--- RECORD EXTRACTS Enclosed Below ---

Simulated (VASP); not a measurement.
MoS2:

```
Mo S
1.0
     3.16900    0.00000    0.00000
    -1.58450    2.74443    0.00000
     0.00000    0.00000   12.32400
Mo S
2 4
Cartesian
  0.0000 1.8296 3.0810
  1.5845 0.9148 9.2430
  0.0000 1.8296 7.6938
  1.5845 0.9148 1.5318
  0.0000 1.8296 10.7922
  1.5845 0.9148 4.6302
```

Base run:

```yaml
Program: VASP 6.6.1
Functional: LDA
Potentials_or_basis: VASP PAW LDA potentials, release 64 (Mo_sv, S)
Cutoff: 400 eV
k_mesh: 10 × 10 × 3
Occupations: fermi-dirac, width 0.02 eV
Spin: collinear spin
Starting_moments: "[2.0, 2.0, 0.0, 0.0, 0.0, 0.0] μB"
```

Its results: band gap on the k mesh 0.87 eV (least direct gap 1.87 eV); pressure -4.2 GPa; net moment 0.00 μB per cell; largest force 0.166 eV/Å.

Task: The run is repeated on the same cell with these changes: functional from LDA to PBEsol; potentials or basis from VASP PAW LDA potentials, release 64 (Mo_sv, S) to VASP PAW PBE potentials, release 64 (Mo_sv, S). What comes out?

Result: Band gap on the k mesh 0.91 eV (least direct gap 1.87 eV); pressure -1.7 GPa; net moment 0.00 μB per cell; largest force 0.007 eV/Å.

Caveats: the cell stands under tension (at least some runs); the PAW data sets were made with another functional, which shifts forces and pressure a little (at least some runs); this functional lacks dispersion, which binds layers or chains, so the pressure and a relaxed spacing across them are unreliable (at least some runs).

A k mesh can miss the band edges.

--- End of Enclosed RECORD EXTRACTS ---

WORK REQUEST —
Exactly repeat the lines above, from the opening line through the one with "Caveats: the cell", and include nothing else.

ANSWER SECTION —
Simulated (VASP); not a measurement.
MoS2:

```
Mo S
1.0
     3.16900    0.00000    0.00000
    -1.58450    2.74443    0.00000
     0.00000    0.00000   12.32400
Mo S
2 4
Cartesian
  0.0000 1.8296 3.0810
  1.5845 0.9148 9.2430
  0.0000 1.8296 7.6938
  1.5845 0.9148 1.5318
  0.0000 1.8296 10.7922
  1.5845 0.9148 4.6302
```

Base run:

```yaml
Program: VASP 6.6.1
Functional: LDA
Potentials_or_basis: VASP PAW LDA potentials, release 64 (Mo_sv, S)
Cutoff: 400 eV
k_mesh: 10 × 10 × 3
Occupations: fermi-dirac, width 0.02 eV
Spin: collinear spin
Starting_moments: "[2.0, 2.0, 0.0, 0.0, 0.0, 0.0] μB"
```

Its results: band gap on the k mesh 0.87 eV (least direct gap 1.87 eV); pressure -4.2 GPa; net moment 0.00 μB per cell; largest force 0.166 eV/Å.

Task: The run is repeated on the same cell with these changes: functional from LDA to PBEsol; potentials or basis from VASP PAW LDA potentials, release 64 (Mo_sv, S) to VASP PAW PBE potentials, release 64 (Mo_sv, S). What comes out?

Result: Band gap on the k mesh 0.91 eV (least direct gap 1.87 eV); pressure -1.7 GPa; net moment 0.00 μB per cell; largest force 0.007 eV/Å.

Caveats: the cell stands under tension (at least some runs); the PAW data sets were made with another functional, which shifts forces and pressure a little (at least some runs); this functional lacks dispersion, which binds layers or chains, so the pressure and a relaxed spacing across them are unreliable (at least some runs).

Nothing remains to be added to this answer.